_Task item:_
Copy the records below without altering a single word.

(Given data)

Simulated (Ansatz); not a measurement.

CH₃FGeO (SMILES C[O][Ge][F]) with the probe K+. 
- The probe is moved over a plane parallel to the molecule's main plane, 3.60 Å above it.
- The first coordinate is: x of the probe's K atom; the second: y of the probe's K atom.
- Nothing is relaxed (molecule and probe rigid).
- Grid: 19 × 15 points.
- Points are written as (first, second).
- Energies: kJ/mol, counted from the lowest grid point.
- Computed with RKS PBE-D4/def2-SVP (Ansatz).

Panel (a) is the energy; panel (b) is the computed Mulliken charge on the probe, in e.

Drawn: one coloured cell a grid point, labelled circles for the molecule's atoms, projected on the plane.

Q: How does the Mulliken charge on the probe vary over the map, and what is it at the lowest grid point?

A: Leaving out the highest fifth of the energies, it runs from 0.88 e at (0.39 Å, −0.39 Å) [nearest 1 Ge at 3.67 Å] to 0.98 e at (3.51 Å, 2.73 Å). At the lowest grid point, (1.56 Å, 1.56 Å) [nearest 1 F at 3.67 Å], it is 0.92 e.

(End Given data)

_Exercise solution:_
Simulated (Ansatz); not a measurement.

CH₃FGeO (SMILES C[O][Ge][F]) with the probe K+. 
- The probe is moved over a plane parallel to the molecule's main plane, 3.60 Å above it.
- The first coordinate is: x of the probe's K atom; the second: y of the probe's K atom.
- Nothing is relaxed (molecule and probe rigid).
- Grid: 19 × 15 points.
- Points are written as (first, second).
- Energies: kJ/mol, counted from the lowest grid point.
- Computed with RKS PBE-D4/def2-SVP (Ansatz).

Panel (a) is the energy; panel (b) is the computed Mulliken charge on the probe, in e.

Drawn: one coloured cell a grid point, labelled circles for the molecule's atoms, projected on the plane.

Q: How does the Mulliken charge on the probe vary over the map, and what is it at the lowest grid point?

A: Leaving out the highest fifth of the energies, it runs from 0.88 e at (0.39 Å, −0.39 Å) [nearest 1 Ge at 3.67 Å] to 0.98 e at (3.51 Å, 2.73 Å). At the lowest grid point, (1.56 Å, 1.56 Å) [nearest 1 F at 3.67 Å], it is 0.92 e.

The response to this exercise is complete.